= REQUIREMENT =
Repeat every line below exactly as it reads.

--- START ---

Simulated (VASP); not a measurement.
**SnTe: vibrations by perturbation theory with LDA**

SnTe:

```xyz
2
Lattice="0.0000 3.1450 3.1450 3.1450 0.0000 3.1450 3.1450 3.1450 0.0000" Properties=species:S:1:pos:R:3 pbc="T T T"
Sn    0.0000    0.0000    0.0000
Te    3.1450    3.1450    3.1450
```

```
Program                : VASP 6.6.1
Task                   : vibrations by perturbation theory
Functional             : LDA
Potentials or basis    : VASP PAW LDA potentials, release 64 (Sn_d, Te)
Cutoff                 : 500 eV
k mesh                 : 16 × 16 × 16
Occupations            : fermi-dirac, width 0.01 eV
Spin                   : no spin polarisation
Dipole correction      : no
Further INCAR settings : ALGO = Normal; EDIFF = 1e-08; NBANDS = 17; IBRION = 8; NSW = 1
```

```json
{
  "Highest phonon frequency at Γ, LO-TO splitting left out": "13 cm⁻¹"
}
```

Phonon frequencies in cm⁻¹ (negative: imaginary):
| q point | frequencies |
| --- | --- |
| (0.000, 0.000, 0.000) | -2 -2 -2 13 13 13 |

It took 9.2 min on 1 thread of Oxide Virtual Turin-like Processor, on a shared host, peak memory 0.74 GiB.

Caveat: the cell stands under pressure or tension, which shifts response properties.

--- END ---

= RESPONSE BOX =
Simulated (VASP); not a measurement.
**SnTe: vibrations by perturbation theory with LDA**

SnTe:

```xyz
2
Lattice="0.0000 3.1450 3.1450 3.1450 0.0000 3.1450 3.1450 3.1450 0.0000" Properties=species:S:1:pos:R:3 pbc="T T T"
Sn    0.0000    0.0000    0.0000
Te    3.1450    3.1450    3.1450
```

```
Program                : VASP 6.6.1
Task                   : vibrations by perturbation theory
Functional             : LDA
Potentials or basis    : VASP PAW LDA potentials, release 64 (Sn_d, Te)
Cutoff                 : 500 eV
k mesh                 : 16 × 16 × 16
Occupations            : fermi-dirac, width 0.01 eV
Spin                   : no spin polarisation
Dipole correction      : no
Further INCAR settings : ALGO = Normal; EDIFF = 1e-08; NBANDS = 17; IBRION = 8; NSW = 1
```

```json
{
  "Highest phonon frequency at Γ, LO-TO splitting left out": "13 cm⁻¹"
}
```

Phonon frequencies in cm⁻¹ (negative: imaginary):
| q point | frequencies |
| --- | --- |
| (0.000, 0.000, 0.000) | -2 -2 -2 13 13 13 |

It took 9.2 min on 1 thread of Oxide Virtual Turin-like Processor, on a shared host, peak memory 0.74 GiB.

Caveat: the cell stands under pressure or tension, which shifts response properties.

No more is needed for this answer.